* * * * *

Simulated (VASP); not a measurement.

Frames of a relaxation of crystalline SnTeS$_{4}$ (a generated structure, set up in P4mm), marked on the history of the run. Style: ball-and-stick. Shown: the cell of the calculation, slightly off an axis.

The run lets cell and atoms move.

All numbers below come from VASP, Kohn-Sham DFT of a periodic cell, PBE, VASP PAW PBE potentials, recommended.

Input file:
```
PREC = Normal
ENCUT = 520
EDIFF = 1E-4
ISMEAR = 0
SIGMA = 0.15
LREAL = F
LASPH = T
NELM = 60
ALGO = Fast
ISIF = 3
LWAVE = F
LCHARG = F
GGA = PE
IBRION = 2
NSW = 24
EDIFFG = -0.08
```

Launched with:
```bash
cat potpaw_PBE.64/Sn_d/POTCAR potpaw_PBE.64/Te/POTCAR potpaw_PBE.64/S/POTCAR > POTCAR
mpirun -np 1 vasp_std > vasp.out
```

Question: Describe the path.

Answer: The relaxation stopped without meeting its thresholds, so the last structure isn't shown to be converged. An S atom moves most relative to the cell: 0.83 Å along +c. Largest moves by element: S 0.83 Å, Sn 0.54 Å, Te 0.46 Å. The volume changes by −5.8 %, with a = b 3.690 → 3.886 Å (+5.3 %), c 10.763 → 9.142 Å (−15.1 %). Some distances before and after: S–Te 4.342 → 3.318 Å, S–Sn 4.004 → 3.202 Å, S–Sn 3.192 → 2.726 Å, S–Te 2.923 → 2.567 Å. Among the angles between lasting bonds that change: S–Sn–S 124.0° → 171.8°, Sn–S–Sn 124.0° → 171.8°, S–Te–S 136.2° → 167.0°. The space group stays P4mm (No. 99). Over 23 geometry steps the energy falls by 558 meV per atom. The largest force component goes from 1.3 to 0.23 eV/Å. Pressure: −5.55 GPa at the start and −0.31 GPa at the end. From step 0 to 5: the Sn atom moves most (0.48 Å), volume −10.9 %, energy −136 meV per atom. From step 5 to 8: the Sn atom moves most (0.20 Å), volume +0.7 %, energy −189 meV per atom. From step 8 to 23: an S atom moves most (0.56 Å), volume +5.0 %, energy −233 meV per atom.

* * * * *

▶ **Required action**
Using the entries above, extract exactly the span from the line with "The run lets cell and atoms move." to the line with "Question: Describe the path.", both lines included; leave out everything else.

▶ **Answer section**
The run lets cell and atoms move.

All numbers below come from VASP, Kohn-Sham DFT of a periodic cell, PBE, VASP PAW PBE potentials, recommended.

Input file:
```
PREC = Normal
ENCUT = 520
EDIFF = 1E-4
ISMEAR = 0
SIGMA = 0.15
LREAL = F
LASPH = T
NELM = 60
ALGO = Fast
ISIF = 3
LWAVE = F
LCHARG = F
GGA = PE
IBRION = 2
NSW = 24
EDIFFG = -0.08
```

Launched with:
```bash
cat potpaw_PBE.64/Sn_d/POTCAR potpaw_PBE.64/Te/POTCAR potpaw_PBE.64/S/POTCAR > POTCAR
mpirun -np 1 vasp_std > vasp.out
```

Question: Describe the path.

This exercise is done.